↓
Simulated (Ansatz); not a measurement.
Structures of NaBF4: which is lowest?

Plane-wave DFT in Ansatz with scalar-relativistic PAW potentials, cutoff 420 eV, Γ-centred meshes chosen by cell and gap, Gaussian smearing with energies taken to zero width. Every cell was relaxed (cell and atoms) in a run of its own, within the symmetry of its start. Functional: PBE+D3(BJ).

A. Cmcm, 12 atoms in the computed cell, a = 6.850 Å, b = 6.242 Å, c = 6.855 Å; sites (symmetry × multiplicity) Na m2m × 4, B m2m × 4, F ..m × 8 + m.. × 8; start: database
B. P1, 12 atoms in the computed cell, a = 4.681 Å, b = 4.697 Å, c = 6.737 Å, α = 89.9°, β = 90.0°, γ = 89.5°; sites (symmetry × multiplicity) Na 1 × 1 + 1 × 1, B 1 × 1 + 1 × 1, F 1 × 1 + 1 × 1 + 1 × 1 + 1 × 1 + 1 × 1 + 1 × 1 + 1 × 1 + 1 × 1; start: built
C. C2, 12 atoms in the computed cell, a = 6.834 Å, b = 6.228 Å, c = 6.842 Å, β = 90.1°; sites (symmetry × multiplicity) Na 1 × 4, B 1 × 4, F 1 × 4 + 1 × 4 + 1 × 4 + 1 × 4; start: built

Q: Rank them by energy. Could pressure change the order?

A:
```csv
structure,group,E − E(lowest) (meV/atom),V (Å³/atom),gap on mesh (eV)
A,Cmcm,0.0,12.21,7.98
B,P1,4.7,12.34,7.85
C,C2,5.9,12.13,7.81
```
↑

## [ASSIGNED TASK]
Using the records above, output exactly the lines from the first through the line that contains "Structures of NaBF4: which is lowest?", with both of those included.

## [WRITTEN ANSWER]
Simulated (Ansatz); not a measurement.
Structures of NaBF4: which is lowest?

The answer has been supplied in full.